INFORMATION PROVIDED: Begin

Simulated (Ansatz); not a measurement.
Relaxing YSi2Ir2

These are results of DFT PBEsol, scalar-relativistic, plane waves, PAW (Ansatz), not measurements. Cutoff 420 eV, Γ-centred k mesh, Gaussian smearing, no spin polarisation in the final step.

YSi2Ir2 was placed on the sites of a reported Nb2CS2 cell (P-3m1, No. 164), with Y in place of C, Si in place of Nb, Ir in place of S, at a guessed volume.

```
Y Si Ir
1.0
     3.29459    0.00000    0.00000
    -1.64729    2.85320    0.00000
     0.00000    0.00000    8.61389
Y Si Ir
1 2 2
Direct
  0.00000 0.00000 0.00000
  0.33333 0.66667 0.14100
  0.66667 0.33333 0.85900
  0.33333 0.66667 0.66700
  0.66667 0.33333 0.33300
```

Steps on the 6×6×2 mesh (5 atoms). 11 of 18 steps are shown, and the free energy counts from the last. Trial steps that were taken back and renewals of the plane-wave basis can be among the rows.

INFORMATION PROVIDED: End

*ACTIVITY*:
From the first line of the records above down to the line containing "These are results", repeat each line exactly as written. Include both of those lines and add nothing.

*YOUR RESPONSE*:
Simulated (Ansatz); not a measurement.
Relaxing YSi2Ir2

These are results of DFT PBEsol, scalar-relativistic, plane waves, PAW (Ansatz), not measurements. Cutoff 420 eV, Γ-centred k mesh, Gaussian smearing, no spin polarisation in the final step.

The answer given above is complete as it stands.